Please copy exactly the lines that run from the start of the entries to the line containing "### Step 3. A loose first relaxation", inclusive.

▼

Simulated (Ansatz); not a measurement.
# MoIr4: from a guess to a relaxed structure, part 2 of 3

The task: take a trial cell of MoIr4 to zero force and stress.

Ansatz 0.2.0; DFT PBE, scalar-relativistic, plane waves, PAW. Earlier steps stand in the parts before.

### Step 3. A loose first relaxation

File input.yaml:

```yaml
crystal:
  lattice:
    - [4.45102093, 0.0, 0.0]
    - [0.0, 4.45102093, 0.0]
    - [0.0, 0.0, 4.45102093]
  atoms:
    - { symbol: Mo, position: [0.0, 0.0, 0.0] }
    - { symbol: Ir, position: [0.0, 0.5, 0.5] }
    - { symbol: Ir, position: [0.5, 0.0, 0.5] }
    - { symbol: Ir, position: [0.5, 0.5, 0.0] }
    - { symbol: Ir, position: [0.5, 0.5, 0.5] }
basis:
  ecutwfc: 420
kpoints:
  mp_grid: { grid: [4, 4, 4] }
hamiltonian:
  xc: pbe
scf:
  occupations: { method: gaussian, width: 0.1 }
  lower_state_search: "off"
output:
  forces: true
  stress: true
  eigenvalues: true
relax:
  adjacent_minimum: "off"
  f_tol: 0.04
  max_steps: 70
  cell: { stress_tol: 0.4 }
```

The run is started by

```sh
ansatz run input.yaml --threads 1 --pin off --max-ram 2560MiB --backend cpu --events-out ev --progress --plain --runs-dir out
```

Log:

▲

**EXERCISE RESPONSE:**
Simulated (Ansatz); not a measurement.
# MoIr4: from a guess to a relaxed structure, part 2 of 3

The task: take a trial cell of MoIr4 to zero force and stress.

Ansatz 0.2.0; DFT PBE, scalar-relativistic, plane waves, PAW. Earlier steps stand in the parts before.

### Step 3. A loose first relaxation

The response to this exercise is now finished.